> Assigned task
The expected output is the first line of the data below and every line after it, up to and including the line containing "Computed with DFT", each reproduced exactly.

——

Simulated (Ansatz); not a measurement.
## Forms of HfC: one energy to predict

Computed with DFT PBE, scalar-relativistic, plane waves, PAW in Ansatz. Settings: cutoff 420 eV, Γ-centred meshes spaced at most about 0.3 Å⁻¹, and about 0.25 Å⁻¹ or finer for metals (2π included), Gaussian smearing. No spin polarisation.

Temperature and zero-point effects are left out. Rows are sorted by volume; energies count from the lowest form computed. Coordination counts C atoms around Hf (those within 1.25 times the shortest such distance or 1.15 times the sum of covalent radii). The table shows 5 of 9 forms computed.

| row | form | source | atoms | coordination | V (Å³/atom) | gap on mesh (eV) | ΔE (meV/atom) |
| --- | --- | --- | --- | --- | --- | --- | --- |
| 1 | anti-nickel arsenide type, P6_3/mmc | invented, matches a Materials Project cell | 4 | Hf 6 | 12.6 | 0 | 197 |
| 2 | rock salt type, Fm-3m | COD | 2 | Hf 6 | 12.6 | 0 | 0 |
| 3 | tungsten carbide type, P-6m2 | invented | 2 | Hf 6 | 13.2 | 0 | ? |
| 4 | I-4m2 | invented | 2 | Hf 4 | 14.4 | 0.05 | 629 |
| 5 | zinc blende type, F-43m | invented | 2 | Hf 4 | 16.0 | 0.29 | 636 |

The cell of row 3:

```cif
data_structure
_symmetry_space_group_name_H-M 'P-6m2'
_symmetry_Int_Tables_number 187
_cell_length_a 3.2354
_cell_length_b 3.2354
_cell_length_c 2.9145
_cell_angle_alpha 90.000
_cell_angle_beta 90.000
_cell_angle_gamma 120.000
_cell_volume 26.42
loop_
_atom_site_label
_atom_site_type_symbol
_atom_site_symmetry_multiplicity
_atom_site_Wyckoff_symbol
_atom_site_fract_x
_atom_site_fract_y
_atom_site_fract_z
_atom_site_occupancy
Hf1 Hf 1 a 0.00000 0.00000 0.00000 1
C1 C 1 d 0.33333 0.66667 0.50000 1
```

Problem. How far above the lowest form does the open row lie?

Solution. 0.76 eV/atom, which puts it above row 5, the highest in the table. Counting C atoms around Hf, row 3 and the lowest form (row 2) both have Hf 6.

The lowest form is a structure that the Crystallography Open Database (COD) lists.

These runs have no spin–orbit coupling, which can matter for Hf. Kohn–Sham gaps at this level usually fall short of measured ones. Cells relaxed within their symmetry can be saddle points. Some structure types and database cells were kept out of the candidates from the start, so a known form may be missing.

——

> Response area
Simulated (Ansatz); not a measurement.
## Forms of HfC: one energy to predict

Computed with DFT PBE, scalar-relativistic, plane waves, PAW in Ansatz. Settings: cutoff 420 eV, Γ-centred meshes spaced at most about 0.3 Å⁻¹, and about 0.25 Å⁻¹ or finer for metals (2π included), Gaussian smearing. No spin polarisation.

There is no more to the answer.